▶ Source information
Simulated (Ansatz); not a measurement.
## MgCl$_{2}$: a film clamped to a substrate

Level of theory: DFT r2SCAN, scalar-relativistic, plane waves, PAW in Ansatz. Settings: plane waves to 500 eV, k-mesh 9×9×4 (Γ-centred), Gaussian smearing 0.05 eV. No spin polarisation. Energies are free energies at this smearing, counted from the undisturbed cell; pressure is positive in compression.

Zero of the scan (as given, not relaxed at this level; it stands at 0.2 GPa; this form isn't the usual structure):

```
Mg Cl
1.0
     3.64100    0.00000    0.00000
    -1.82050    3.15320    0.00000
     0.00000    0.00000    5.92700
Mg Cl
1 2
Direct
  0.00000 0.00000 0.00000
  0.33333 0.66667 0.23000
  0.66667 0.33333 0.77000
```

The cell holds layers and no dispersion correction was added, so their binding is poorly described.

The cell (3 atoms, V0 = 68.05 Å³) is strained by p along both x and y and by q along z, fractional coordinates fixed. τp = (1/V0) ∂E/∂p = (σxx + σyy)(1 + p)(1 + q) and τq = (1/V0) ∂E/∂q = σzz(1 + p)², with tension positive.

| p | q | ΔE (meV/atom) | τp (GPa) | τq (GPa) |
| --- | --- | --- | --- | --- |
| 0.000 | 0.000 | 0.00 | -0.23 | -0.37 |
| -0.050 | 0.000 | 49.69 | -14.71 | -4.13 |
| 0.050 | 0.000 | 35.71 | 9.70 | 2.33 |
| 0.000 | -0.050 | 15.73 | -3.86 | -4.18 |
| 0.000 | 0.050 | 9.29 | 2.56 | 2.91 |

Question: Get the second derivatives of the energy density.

▶ Work task
Could you repeat exactly the lines in the listing above from the one with "The cell holds" down to the one with "2.56 | 2.91 |"? Include both of those lines.

▶ Task response
The cell holds layers and no dispersion correction was added, so their binding is poorly described.

The cell (3 atoms, V0 = 68.05 Å³) is strained by p along both x and y and by q along z, fractional coordinates fixed. τp = (1/V0) ∂E/∂p = (σxx + σyy)(1 + p)(1 + q) and τq = (1/V0) ∂E/∂q = σzz(1 + p)², with tension positive.

| p | q | ΔE (meV/atom) | τp (GPa) | τq (GPa) |
| --- | --- | --- | --- | --- |
| 0.000 | 0.000 | 0.00 | -0.23 | -0.37 |
| -0.050 | 0.000 | 49.69 | -14.71 | -4.13 |
| 0.050 | 0.000 | 35.71 | 9.70 | 2.33 |
| 0.000 | -0.050 | 15.73 | -3.86 | -4.18 |
| 0.000 | 0.050 | 9.29 | 2.56 | 2.91 |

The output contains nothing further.